= = =

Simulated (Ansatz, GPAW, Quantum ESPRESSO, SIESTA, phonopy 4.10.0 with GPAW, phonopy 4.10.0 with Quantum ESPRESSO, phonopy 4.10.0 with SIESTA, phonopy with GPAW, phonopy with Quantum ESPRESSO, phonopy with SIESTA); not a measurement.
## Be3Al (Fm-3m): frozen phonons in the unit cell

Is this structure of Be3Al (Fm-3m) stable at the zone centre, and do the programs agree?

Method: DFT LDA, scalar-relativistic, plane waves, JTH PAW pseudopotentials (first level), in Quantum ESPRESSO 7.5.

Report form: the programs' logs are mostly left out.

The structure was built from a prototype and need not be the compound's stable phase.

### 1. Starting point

= = =

REQUIRED ACTION: The whole block of entries above should be repeated exactly.

TASK OUTPUT:
Simulated (Ansatz, GPAW, Quantum ESPRESSO, SIESTA, phonopy 4.10.0 with GPAW, phonopy 4.10.0 with Quantum ESPRESSO, phonopy 4.10.0 with SIESTA, phonopy with GPAW, phonopy with Quantum ESPRESSO, phonopy with SIESTA); not a measurement.
## Be3Al (Fm-3m): frozen phonons in the unit cell

Is this structure of Be3Al (Fm-3m) stable at the zone centre, and do the programs agree?

Method: DFT LDA, scalar-relativistic, plane waves, JTH PAW pseudopotentials (first level), in Quantum ESPRESSO 7.5.

Report form: the programs' logs are mostly left out.

The structure was built from a prototype and need not be the compound's stable phase.

### 1. Starting point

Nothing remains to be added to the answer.